Which lines run from the start of the data below to the line containing "Cutoff | 520 eV |"? Set them down exactly, with none added.

** Opening EXCERPTED DATA block **

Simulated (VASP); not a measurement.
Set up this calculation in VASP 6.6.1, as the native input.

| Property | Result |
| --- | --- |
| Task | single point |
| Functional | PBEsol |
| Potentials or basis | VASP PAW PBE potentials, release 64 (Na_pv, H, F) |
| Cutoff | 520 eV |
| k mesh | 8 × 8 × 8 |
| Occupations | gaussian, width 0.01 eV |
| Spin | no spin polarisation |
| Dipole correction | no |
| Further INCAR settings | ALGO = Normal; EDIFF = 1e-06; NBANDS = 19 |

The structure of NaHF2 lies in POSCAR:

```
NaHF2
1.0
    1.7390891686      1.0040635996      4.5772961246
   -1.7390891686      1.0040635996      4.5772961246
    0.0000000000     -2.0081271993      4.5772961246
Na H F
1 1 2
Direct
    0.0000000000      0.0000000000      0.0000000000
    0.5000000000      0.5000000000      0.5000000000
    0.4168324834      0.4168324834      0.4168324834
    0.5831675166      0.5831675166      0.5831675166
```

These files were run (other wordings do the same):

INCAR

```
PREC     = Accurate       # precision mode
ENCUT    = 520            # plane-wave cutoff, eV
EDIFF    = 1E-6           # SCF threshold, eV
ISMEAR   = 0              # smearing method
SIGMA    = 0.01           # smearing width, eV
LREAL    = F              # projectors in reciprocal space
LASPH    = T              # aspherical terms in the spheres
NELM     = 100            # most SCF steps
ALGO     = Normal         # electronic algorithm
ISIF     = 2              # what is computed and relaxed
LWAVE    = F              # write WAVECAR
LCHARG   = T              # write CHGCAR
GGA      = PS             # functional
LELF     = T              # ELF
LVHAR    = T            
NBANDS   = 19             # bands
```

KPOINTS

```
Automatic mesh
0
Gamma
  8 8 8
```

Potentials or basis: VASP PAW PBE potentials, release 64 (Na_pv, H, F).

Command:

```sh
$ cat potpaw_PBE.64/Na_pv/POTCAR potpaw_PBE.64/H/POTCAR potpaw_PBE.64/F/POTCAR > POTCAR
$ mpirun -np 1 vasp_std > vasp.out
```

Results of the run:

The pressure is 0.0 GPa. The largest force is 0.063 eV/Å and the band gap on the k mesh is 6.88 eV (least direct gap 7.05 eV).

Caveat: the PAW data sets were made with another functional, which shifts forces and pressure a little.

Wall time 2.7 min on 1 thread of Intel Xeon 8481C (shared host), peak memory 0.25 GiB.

** Closing EXCERPTED DATA block **

WRITTEN ANSWER.
Simulated (VASP); not a measurement.
Set up this calculation in VASP 6.6.1, as the native input.

| Property | Result |
| --- | --- |
| Task | single point |
| Functional | PBEsol |
| Potentials or basis | VASP PAW PBE potentials, release 64 (Na_pv, H, F) |
| Cutoff | 520 eV |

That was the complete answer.